Supplied entries.
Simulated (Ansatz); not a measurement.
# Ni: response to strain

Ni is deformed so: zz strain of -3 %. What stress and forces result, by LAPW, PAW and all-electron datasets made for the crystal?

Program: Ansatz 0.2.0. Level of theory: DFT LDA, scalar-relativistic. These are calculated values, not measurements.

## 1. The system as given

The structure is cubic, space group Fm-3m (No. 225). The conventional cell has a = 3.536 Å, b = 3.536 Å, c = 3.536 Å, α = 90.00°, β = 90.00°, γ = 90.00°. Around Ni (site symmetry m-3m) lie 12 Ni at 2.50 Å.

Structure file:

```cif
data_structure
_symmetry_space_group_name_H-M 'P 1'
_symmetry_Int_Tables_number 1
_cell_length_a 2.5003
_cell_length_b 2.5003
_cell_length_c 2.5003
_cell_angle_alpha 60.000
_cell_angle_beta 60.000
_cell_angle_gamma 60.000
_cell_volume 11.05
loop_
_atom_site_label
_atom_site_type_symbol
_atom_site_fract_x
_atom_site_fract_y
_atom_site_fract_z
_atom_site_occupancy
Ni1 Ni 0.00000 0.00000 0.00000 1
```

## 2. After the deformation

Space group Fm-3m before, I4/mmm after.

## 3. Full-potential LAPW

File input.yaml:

Work request.
In full and without alteration, copy the entries.

Task response.
Simulated (Ansatz); not a measurement.
# Ni: response to strain

Ni is deformed so: zz strain of -3 %. What stress and forces result, by LAPW, PAW and all-electron datasets made for the crystal?

Program: Ansatz 0.2.0. Level of theory: DFT LDA, scalar-relativistic. These are calculated values, not measurements.

## 1. The system as given

The structure is cubic, space group Fm-3m (No. 225). The conventional cell has a = 3.536 Å, b = 3.536 Å, c = 3.536 Å, α = 90.00°, β = 90.00°, γ = 90.00°. Around Ni (site symmetry m-3m) lie 12 Ni at 2.50 Å.

Structure file:

```cif
data_structure
_symmetry_space_group_name_H-M 'P 1'
_symmetry_Int_Tables_number 1
_cell_length_a 2.5003
_cell_length_b 2.5003
_cell_length_c 2.5003
_cell_angle_alpha 60.000
_cell_angle_beta 60.000
_cell_angle_gamma 60.000
_cell_volume 11.05
loop_
_atom_site_label
_atom_site_type_symbol
_atom_site_fract_x
_atom_site_fract_y
_atom_site_fract_z
_atom_site_occupancy
Ni1 Ni 0.00000 0.00000 0.00000 1
```

## 2. After the deformation

Space group Fm-3m before, I4/mmm after.

## 3. Full-potential LAPW

File input.yaml:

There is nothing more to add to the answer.